Here is a block of entries. Write out its lines exactly, from the first through the one containing "- R507A, pressure ratio: 5.27".

╭─ Data excerpts

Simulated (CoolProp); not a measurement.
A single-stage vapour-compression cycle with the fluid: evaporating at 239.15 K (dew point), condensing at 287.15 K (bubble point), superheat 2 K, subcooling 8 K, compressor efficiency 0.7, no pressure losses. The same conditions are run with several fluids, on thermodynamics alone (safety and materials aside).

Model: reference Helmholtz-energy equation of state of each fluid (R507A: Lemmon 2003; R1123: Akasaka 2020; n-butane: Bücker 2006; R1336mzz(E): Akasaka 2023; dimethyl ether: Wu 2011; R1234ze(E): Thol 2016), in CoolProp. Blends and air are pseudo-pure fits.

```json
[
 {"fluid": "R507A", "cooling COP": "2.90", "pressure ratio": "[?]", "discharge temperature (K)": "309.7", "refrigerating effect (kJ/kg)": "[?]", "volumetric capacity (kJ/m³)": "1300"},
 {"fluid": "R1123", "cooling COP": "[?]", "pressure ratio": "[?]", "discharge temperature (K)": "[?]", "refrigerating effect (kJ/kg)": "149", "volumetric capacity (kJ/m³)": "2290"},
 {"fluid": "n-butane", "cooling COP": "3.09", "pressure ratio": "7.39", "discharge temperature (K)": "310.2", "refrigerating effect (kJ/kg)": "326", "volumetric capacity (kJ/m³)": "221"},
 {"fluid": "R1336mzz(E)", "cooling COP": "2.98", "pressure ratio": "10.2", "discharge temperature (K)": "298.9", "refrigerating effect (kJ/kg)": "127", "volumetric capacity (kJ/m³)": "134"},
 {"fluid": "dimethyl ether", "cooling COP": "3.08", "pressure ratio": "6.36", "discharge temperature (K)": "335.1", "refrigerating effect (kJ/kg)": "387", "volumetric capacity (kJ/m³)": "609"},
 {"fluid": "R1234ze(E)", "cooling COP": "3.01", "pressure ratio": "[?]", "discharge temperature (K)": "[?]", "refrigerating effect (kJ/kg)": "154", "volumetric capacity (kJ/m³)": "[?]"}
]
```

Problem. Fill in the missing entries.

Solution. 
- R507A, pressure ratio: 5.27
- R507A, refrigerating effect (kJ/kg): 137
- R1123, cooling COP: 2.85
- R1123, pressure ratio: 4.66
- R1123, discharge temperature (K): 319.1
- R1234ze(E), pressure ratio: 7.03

╰─

● Answer area
Simulated (CoolProp); not a measurement.
A single-stage vapour-compression cycle with the fluid: evaporating at 239.15 K (dew point), condensing at 287.15 K (bubble point), superheat 2 K, subcooling 8 K, compressor efficiency 0.7, no pressure losses. The same conditions are run with several fluids, on thermodynamics alone (safety and materials aside).

Model: reference Helmholtz-energy equation of state of each fluid (R507A: Lemmon 2003; R1123: Akasaka 2020; n-butane: Bücker 2006; R1336mzz(E): Akasaka 2023; dimethyl ether: Wu 2011; R1234ze(E): Thol 2016), in CoolProp. Blends and air are pseudo-pure fits.

```json
[
 {"fluid": "R507A", "cooling COP": "2.90", "pressure ratio": "[?]", "discharge temperature (K)": "309.7", "refrigerating effect (kJ/kg)": "[?]", "volumetric capacity (kJ/m³)": "1300"},
 {"fluid": "R1123", "cooling COP": "[?]", "pressure ratio": "[?]", "discharge temperature (K)": "[?]", "refrigerating effect (kJ/kg)": "149", "volumetric capacity (kJ/m³)": "2290"},
 {"fluid": "n-butane", "cooling COP": "3.09", "pressure ratio": "7.39", "discharge temperature (K)": "310.2", "refrigerating effect (kJ/kg)": "326", "volumetric capacity (kJ/m³)": "221"},
 {"fluid": "R1336mzz(E)", "cooling COP": "2.98", "pressure ratio": "10.2", "discharge temperature (K)": "298.9", "refrigerating effect (kJ/kg)": "127", "volumetric capacity (kJ/m³)": "134"},
 {"fluid": "dimethyl ether", "cooling COP": "3.08", "pressure ratio": "6.36", "discharge temperature (K)": "335.1", "refrigerating effect (kJ/kg)": "387", "volumetric capacity (kJ/m³)": "609"},
 {"fluid": "R1234ze(E)", "cooling COP": "3.01", "pressure ratio": "[?]", "discharge temperature (K)": "[?]", "refrigerating effect (kJ/kg)": "154", "volumetric capacity (kJ/m³)": "[?]"}
]
```

Problem. Fill in the missing entries.

Solution. 
- R507A, pressure ratio: 5.27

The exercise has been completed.